#### Work task
Can you quote, word for word, every line from the first line of the records below through the line containing "- Electronic character: metallic (no gap)", and nothing else?

#### Data extract
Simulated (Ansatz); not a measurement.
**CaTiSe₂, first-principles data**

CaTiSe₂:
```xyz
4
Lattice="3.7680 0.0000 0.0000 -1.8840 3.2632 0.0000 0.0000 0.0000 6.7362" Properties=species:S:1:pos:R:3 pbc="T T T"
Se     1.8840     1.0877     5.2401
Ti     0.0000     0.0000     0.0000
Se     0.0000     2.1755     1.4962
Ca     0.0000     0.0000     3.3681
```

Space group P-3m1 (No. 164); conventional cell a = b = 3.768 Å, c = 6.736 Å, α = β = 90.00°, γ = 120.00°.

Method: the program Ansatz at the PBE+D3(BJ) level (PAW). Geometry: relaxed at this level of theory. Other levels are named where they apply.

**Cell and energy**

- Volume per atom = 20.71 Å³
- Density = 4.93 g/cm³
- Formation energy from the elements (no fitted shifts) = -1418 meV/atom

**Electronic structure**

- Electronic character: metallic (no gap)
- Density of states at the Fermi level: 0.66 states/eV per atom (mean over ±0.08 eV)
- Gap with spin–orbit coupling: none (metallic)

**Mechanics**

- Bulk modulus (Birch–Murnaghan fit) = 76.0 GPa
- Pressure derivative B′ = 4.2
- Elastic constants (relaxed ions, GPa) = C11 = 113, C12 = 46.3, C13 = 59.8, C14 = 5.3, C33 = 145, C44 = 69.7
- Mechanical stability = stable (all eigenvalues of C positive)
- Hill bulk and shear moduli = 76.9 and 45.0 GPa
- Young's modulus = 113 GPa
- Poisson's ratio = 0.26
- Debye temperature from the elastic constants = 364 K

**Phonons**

#### Answer area
Simulated (Ansatz); not a measurement.
**CaTiSe₂, first-principles data**

CaTiSe₂:
```xyz
4
Lattice="3.7680 0.0000 0.0000 -1.8840 3.2632 0.0000 0.0000 0.0000 6.7362" Properties=species:S:1:pos:R:3 pbc="T T T"
Se     1.8840     1.0877     5.2401
Ti     0.0000     0.0000     0.0000
Se     0.0000     2.1755     1.4962
Ca     0.0000     0.0000     3.3681
```

Space group P-3m1 (No. 164); conventional cell a = b = 3.768 Å, c = 6.736 Å, α = β = 90.00°, γ = 120.00°.

Method: the program Ansatz at the PBE+D3(BJ) level (PAW). Geometry: relaxed at this level of theory. Other levels are named where they apply.

**Cell and energy**

- Volume per atom = 20.71 Å³
- Density = 4.93 g/cm³
- Formation energy from the elements (no fitted shifts) = -1418 meV/atom

**Electronic structure**

- Electronic character: metallic (no gap)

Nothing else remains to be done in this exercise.